---------- Data section

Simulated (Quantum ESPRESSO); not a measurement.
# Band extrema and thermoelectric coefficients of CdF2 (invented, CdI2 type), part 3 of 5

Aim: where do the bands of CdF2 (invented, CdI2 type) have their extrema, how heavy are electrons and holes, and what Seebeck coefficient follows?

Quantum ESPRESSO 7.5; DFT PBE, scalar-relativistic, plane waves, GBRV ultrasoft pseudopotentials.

--------------------

:: Brief ::
Restating the data word for word is the whole task.

:: Response ::
Simulated (Quantum ESPRESSO); not a measurement.
# Band extrema and thermoelectric coefficients of CdF2 (invented, CdI2 type), part 3 of 5

Aim: where do the bands of CdF2 (invented, CdI2 type) have their extrema, how heavy are electrons and holes, and what Seebeck coefficient follows?

Quantum ESPRESSO 7.5; DFT PBE, scalar-relativistic, plane waves, GBRV ultrasoft pseudopotentials.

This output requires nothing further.